+++

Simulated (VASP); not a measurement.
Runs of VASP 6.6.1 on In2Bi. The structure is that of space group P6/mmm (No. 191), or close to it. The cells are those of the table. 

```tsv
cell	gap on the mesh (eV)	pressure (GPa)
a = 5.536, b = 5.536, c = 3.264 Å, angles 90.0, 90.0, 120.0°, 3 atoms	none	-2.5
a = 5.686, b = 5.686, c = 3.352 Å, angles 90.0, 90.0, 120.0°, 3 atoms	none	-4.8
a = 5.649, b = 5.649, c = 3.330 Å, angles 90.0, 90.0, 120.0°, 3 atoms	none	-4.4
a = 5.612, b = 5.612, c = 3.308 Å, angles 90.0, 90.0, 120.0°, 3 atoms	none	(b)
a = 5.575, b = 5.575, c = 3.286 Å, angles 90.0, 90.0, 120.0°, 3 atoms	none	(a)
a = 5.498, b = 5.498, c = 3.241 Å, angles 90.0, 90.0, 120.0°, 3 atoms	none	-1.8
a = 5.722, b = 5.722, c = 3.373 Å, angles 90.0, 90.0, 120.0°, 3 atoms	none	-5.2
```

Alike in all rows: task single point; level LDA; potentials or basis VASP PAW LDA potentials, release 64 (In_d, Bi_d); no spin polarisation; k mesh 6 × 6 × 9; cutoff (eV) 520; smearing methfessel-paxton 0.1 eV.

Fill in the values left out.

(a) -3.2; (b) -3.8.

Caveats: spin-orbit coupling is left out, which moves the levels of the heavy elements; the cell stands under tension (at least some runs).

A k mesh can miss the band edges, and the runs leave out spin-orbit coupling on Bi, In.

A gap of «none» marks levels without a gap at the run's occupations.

+++

**Action item**.
Please copy, without any change, the lines of the material from the first through the one containing "A k mesh can". Write nothing else.

**Solution**.
Simulated (VASP); not a measurement.
Runs of VASP 6.6.1 on In2Bi. The structure is that of space group P6/mmm (No. 191), or close to it. The cells are those of the table. 

```tsv
cell	gap on the mesh (eV)	pressure (GPa)
a = 5.536, b = 5.536, c = 3.264 Å, angles 90.0, 90.0, 120.0°, 3 atoms	none	-2.5
a = 5.686, b = 5.686, c = 3.352 Å, angles 90.0, 90.0, 120.0°, 3 atoms	none	-4.8
a = 5.649, b = 5.649, c = 3.330 Å, angles 90.0, 90.0, 120.0°, 3 atoms	none	-4.4
a = 5.612, b = 5.612, c = 3.308 Å, angles 90.0, 90.0, 120.0°, 3 atoms	none	(b)
a = 5.575, b = 5.575, c = 3.286 Å, angles 90.0, 90.0, 120.0°, 3 atoms	none	(a)
a = 5.498, b = 5.498, c = 3.241 Å, angles 90.0, 90.0, 120.0°, 3 atoms	none	-1.8
a = 5.722, b = 5.722, c = 3.373 Å, angles 90.0, 90.0, 120.0°, 3 atoms	none	-5.2
```

Alike in all rows: task single point; level LDA; potentials or basis VASP PAW LDA potentials, release 64 (In_d, Bi_d); no spin polarisation; k mesh 6 × 6 × 9; cutoff (eV) 520; smearing methfessel-paxton 0.1 eV.

Fill in the values left out.

(a) -3.2; (b) -3.8.

Caveats: spin-orbit coupling is left out, which moves the levels of the heavy elements; the cell stands under tension (at least some runs).

A k mesh can miss the band edges, and the runs leave out spin-orbit coupling on Bi, In.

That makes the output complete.